# [Input data]
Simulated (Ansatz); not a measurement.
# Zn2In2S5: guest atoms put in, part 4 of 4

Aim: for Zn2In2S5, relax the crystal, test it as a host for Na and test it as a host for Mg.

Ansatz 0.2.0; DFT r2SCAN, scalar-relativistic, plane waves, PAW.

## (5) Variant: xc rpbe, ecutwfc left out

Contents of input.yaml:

# [Work instruction]
Reproduce verbatim the range of lines that opens the records and closes with the line containing "## (5) Variant: xc rpbe, ecutwfc left out". Omit everything after it.

# [Your response]
Simulated (Ansatz); not a measurement.
# Zn2In2S5: guest atoms put in, part 4 of 4

Aim: for Zn2In2S5, relax the crystal, test it as a host for Na and test it as a host for Mg.

Ansatz 0.2.0; DFT r2SCAN, scalar-relativistic, plane waves, PAW.

## (5) Variant: xc rpbe, ecutwfc left out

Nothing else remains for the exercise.